### Given entries
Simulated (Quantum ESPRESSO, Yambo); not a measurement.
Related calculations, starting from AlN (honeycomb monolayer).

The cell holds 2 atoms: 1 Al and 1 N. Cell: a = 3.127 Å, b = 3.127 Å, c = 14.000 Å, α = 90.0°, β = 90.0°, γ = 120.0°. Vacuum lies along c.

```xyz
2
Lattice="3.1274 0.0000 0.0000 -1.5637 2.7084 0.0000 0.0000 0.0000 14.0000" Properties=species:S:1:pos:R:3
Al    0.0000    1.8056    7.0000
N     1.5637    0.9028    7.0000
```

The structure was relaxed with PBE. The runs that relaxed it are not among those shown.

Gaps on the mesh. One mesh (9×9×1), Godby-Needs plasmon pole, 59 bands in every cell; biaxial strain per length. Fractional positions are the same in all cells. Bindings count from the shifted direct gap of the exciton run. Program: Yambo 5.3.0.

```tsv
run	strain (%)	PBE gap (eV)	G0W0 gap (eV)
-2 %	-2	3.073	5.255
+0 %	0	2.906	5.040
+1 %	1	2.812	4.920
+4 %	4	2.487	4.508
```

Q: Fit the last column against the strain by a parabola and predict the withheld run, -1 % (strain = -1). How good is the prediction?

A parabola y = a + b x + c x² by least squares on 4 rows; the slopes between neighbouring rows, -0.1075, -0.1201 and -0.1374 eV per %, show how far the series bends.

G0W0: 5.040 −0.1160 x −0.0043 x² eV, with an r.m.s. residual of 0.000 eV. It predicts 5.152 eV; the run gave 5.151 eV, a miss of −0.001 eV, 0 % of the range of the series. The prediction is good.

### Assigned task
Your task is to output the full set of records exactly as presented.

### Exercise result
Simulated (Quantum ESPRESSO, Yambo); not a measurement.
Related calculations, starting from AlN (honeycomb monolayer).

The cell holds 2 atoms: 1 Al and 1 N. Cell: a = 3.127 Å, b = 3.127 Å, c = 14.000 Å, α = 90.0°, β = 90.0°, γ = 120.0°. Vacuum lies along c.

```xyz
2
Lattice="3.1274 0.0000 0.0000 -1.5637 2.7084 0.0000 0.0000 0.0000 14.0000" Properties=species:S:1:pos:R:3
Al    0.0000    1.8056    7.0000
N     1.5637    0.9028    7.0000
```

The structure was relaxed with PBE. The runs that relaxed it are not among those shown.

Gaps on the mesh. One mesh (9×9×1), Godby-Needs plasmon pole, 59 bands in every cell; biaxial strain per length. Fractional positions are the same in all cells. Bindings count from the shifted direct gap of the exciton run. Program: Yambo 5.3.0.

```tsv
run	strain (%)	PBE gap (eV)	G0W0 gap (eV)
-2 %	-2	3.073	5.255
+0 %	0	2.906	5.040
+1 %	1	2.812	4.920
+4 %	4	2.487	4.508
```

Q: Fit the last column against the strain by a parabola and predict the withheld run, -1 % (strain = -1). How good is the prediction?

A parabola y = a + b x + c x² by least squares on 4 rows; the slopes between neighbouring rows, -0.1075, -0.1201 and -0.1374 eV per %, show how far the series bends.

G0W0: 5.040 −0.1160 x −0.0043 x² eV, with an r.m.s. residual of 0.000 eV. It predicts 5.152 eV; the run gave 5.151 eV, a miss of −0.001 eV, 0 % of the range of the series. The prediction is good.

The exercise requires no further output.